▶ _WORK ORDER_
Write out, word for word, the first line of the data below and every line after it through the one containing "19 atoms, charge".

(EXCERPTED RECORDS Opens)

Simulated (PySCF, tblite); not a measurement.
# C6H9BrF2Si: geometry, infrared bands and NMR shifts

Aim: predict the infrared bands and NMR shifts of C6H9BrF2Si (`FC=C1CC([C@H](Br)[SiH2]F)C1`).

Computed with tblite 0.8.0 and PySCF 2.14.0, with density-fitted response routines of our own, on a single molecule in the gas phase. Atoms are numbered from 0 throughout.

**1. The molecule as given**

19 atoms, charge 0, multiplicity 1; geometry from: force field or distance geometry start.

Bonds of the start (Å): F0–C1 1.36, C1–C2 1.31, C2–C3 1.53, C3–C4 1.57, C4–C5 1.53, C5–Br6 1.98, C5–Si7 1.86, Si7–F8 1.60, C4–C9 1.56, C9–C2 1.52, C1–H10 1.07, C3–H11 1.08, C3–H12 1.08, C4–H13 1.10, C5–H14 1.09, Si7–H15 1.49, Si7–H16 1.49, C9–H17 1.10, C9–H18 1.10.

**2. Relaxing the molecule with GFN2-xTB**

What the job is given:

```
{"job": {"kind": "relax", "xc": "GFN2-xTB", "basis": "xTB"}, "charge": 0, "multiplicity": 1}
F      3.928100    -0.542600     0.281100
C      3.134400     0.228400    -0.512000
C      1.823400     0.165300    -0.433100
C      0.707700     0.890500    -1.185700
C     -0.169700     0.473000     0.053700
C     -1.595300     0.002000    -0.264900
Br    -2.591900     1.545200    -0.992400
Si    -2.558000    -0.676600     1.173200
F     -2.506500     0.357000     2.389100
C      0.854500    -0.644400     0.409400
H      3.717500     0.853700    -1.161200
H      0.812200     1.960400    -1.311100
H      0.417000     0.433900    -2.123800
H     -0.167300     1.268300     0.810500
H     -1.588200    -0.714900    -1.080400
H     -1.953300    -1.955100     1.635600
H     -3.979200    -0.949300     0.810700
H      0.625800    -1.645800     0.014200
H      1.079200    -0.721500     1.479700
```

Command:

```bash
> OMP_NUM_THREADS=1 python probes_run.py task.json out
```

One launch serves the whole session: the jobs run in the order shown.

(EXCERPTED RECORDS Closes)

▶ _TASK RESULT_
Simulated (PySCF, tblite); not a measurement.
# C6H9BrF2Si: geometry, infrared bands and NMR shifts

Aim: predict the infrared bands and NMR shifts of C6H9BrF2Si (`FC=C1CC([C@H](Br)[SiH2]F)C1`).

Computed with tblite 0.8.0 and PySCF 2.14.0, with density-fitted response routines of our own, on a single molecule in the gas phase. Atoms are numbered from 0 throughout.

**1. The molecule as given**

19 atoms, charge 0, multiplicity 1; geometry from: force field or distance geometry start.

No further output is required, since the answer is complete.